-- Dataset entries follows --

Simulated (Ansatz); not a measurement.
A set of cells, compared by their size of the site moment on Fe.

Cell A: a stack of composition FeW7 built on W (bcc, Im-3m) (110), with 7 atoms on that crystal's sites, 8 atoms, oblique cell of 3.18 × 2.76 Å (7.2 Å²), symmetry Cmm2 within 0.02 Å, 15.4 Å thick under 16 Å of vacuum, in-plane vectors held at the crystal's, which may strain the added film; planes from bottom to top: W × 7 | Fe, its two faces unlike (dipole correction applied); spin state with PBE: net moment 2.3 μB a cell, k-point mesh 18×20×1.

-- Dataset entries concluded --

> _Task item_:
Make an exact copy of every entry.

> _Written solution_:
Simulated (Ansatz); not a measurement.
A set of cells, compared by their size of the site moment on Fe.

Cell A: a stack of composition FeW7 built on W (bcc, Im-3m) (110), with 7 atoms on that crystal's sites, 8 atoms, oblique cell of 3.18 × 2.76 Å (7.2 Å²), symmetry Cmm2 within 0.02 Å, 15.4 Å thick under 16 Å of vacuum, in-plane vectors held at the crystal's, which may strain the added film; planes from bottom to top: W × 7 | Fe, its two faces unlike (dipole correction applied); spin state with PBE: net moment 2.3 μB a cell, k-point mesh 18×20×1.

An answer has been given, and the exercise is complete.